= Information supplied =
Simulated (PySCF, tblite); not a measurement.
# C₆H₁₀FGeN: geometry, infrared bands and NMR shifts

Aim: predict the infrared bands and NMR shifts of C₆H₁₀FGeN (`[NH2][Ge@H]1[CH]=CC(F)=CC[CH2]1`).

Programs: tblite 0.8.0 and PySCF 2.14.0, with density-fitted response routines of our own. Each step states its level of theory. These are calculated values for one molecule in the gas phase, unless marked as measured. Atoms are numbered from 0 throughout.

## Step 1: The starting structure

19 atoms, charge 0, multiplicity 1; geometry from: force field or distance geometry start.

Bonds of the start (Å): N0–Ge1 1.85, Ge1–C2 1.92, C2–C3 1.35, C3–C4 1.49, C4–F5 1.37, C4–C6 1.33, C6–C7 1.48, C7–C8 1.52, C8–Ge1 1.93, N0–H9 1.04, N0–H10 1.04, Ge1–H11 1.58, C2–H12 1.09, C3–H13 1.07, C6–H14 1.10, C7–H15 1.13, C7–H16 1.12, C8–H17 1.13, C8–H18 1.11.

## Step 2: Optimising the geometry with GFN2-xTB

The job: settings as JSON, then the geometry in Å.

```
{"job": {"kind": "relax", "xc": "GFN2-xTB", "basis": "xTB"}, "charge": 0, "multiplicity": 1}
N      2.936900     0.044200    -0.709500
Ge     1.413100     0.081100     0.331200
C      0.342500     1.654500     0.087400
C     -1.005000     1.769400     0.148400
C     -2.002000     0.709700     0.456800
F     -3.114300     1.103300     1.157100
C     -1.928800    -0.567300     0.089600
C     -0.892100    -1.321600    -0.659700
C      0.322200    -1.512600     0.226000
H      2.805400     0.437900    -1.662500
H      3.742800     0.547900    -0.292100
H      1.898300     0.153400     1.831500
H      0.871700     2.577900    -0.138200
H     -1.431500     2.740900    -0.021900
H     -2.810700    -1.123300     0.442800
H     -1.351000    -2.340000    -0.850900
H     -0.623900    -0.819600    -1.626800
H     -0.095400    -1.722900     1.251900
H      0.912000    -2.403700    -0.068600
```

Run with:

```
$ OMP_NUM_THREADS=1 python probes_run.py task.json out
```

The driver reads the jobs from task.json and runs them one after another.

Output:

= Action item =
Exactly as written, please reproduce the lines from the first line of the data to the line containing "Aim: predict the", inclusive, and nothing else.

= Your solution =
Simulated (PySCF, tblite); not a measurement.
# C₆H₁₀FGeN: geometry, infrared bands and NMR shifts

Aim: predict the infrared bands and NMR shifts of C₆H₁₀FGeN (`[NH2][Ge@H]1[CH]=CC(F)=CC[CH2]1`).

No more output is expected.